■ Assignment
Reproduce the listing below without any change.

■ Records shown
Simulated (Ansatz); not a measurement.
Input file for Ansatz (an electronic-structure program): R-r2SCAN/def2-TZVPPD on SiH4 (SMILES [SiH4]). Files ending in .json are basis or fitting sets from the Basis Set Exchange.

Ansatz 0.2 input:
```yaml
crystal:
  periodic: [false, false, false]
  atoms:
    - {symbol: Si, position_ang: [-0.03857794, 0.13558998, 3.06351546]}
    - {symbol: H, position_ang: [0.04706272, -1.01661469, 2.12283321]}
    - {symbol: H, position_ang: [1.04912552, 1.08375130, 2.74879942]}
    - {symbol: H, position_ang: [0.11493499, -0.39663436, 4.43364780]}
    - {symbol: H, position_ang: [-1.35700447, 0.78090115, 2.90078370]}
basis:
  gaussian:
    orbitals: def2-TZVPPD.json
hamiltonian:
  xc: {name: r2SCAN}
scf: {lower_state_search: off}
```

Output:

■ Exercise solution
Simulated (Ansatz); not a measurement.
Input file for Ansatz (an electronic-structure program): R-r2SCAN/def2-TZVPPD on SiH4 (SMILES [SiH4]). Files ending in .json are basis or fitting sets from the Basis Set Exchange.

Ansatz 0.2 input:
```yaml
crystal:
  periodic: [false, false, false]
  atoms:
    - {symbol: Si, position_ang: [-0.03857794, 0.13558998, 3.06351546]}
    - {symbol: H, position_ang: [0.04706272, -1.01661469, 2.12283321]}
    - {symbol: H, position_ang: [1.04912552, 1.08375130, 2.74879942]}
    - {symbol: H, position_ang: [0.11493499, -0.39663436, 4.43364780]}
    - {symbol: H, position_ang: [-1.35700447, 0.78090115, 2.90078370]}
basis:
  gaussian:
    orbitals: def2-TZVPPD.json
hamiltonian:
  xc: {name: r2SCAN}
scf: {lower_state_search: off}
```

Output:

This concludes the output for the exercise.